Supplied records >>
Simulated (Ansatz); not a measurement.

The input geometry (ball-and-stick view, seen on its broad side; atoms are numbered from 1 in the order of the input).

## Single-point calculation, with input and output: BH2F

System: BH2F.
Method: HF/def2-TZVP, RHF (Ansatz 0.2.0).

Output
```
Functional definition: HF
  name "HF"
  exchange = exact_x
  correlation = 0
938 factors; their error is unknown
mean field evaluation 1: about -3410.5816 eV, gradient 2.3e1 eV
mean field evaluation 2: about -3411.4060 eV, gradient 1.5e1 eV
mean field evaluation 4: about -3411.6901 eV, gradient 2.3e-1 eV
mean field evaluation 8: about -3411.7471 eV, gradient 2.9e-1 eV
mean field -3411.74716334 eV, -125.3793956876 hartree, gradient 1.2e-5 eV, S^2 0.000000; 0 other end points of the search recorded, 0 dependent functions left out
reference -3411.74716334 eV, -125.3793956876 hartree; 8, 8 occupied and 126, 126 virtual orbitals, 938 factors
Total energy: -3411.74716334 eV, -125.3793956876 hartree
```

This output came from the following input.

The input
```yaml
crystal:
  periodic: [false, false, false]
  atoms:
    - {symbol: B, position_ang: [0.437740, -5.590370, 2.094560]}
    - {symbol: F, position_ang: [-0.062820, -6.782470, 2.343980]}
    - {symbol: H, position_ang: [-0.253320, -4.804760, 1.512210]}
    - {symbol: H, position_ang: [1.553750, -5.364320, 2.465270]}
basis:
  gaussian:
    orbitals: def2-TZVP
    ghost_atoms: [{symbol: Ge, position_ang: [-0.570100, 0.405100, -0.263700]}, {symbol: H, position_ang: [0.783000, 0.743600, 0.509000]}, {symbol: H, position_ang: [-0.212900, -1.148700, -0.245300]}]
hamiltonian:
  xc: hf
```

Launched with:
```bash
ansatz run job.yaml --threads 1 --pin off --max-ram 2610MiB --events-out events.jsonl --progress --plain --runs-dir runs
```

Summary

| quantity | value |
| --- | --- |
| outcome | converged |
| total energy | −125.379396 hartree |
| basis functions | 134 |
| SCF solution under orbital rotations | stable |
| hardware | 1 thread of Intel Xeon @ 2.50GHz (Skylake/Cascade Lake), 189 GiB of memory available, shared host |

Brief >> Going back to the entries above, set down exactly the lines that begin at the one with "functions | 134 |" and end at the one with "rotations | stable |", both included, and nothing else.

Answer space >>
| basis functions | 134 |
| SCF solution under orbital rotations | stable |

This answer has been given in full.